## Recorded data:
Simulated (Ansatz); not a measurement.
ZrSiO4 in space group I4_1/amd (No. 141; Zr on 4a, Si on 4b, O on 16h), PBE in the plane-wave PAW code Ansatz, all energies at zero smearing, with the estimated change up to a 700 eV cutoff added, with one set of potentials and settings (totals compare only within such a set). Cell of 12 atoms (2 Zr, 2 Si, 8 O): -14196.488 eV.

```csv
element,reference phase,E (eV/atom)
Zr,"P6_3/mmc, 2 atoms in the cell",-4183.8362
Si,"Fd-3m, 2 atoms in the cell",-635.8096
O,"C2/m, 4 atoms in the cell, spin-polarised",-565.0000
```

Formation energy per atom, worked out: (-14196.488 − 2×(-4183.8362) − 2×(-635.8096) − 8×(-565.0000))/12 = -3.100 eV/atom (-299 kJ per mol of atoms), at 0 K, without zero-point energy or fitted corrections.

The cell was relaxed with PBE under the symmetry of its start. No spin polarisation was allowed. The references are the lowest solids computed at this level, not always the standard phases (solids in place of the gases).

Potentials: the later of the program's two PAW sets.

## Assignment:
Using the entries shown above, reproduce verbatim the lines from the line bearing "Formation energy per" to the line bearing "The cell was", inclusive.

## Task output:
Formation energy per atom, worked out: (-14196.488 − 2×(-4183.8362) − 2×(-635.8096) − 8×(-565.0000))/12 = -3.100 eV/atom (-299 kJ per mol of atoms), at 0 K, without zero-point energy or fitted corrections.

The cell was relaxed with PBE under the symmetry of its start. No spin polarisation was allowed. The references are the lowest solids computed at this level, not always the standard phases (solids in place of the gases).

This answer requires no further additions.